Set down the entries once more, exactly as they are written.

--
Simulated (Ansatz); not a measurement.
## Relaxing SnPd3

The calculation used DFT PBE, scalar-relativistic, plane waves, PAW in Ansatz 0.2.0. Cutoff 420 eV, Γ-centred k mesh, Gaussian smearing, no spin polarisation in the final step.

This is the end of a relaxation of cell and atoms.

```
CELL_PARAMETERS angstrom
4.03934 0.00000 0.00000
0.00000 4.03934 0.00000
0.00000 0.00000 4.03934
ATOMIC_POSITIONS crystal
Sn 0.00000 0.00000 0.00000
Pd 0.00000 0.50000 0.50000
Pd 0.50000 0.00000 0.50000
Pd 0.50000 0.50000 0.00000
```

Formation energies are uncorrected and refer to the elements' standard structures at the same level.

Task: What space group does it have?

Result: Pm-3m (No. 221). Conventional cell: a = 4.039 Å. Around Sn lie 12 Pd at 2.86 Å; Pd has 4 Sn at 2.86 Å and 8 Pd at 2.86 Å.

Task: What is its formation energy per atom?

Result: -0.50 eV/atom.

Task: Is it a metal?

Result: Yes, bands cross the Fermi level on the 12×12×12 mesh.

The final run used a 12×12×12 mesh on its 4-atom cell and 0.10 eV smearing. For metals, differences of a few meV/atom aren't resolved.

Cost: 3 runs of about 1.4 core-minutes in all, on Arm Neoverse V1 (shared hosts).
--

→ **TASK ANSWER**:
Simulated (Ansatz); not a measurement.
## Relaxing SnPd3

The calculation used DFT PBE, scalar-relativistic, plane waves, PAW in Ansatz 0.2.0. Cutoff 420 eV, Γ-centred k mesh, Gaussian smearing, no spin polarisation in the final step.

This is the end of a relaxation of cell and atoms.

```
CELL_PARAMETERS angstrom
4.03934 0.00000 0.00000
0.00000 4.03934 0.00000
0.00000 0.00000 4.03934
ATOMIC_POSITIONS crystal
Sn 0.00000 0.00000 0.00000
Pd 0.00000 0.50000 0.50000
Pd 0.50000 0.00000 0.50000
Pd 0.50000 0.50000 0.00000
```

Formation energies are uncorrected and refer to the elements' standard structures at the same level.

Task: What space group does it have?

Result: Pm-3m (No. 221). Conventional cell: a = 4.039 Å. Around Sn lie 12 Pd at 2.86 Å; Pd has 4 Sn at 2.86 Å and 8 Pd at 2.86 Å.

Task: What is its formation energy per atom?

Result: -0.50 eV/atom.

Task: Is it a metal?

Result: Yes, bands cross the Fermi level on the 12×12×12 mesh.

The final run used a 12×12×12 mesh on its 4-atom cell and 0.10 eV smearing. For metals, differences of a few meV/atom aren't resolved.

Cost: 3 runs of about 1.4 core-minutes in all, on Arm Neoverse V1 (shared hosts).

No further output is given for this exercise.